EXTRACTED MATERIAL Start Marker
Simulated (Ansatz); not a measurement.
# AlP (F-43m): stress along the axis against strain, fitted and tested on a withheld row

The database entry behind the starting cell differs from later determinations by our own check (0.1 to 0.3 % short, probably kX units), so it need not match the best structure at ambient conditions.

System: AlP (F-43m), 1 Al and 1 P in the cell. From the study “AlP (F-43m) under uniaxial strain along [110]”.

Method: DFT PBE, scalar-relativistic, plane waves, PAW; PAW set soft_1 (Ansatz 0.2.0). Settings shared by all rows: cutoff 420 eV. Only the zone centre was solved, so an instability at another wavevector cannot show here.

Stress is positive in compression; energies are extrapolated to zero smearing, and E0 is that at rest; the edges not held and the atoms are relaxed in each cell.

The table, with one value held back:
EXTRACTED MATERIAL End Marker

WORK ITEM
Word for word, write out the data.

YOUR SOLUTION
Simulated (Ansatz); not a measurement.
# AlP (F-43m): stress along the axis against strain, fitted and tested on a withheld row

The database entry behind the starting cell differs from later determinations by our own check (0.1 to 0.3 % short, probably kX units), so it need not match the best structure at ambient conditions.

System: AlP (F-43m), 1 Al and 1 P in the cell. From the study “AlP (F-43m) under uniaxial strain along [110]”.

Method: DFT PBE, scalar-relativistic, plane waves, PAW; PAW set soft_1 (Ansatz 0.2.0). Settings shared by all rows: cutoff 420 eV. Only the zone centre was solved, so an instability at another wavevector cannot show here.

Stress is positive in compression; energies are extrapolated to zero smearing, and E0 is that at rest; the edges not held and the atoms are relaxed in each cell.

The table, with one value held back:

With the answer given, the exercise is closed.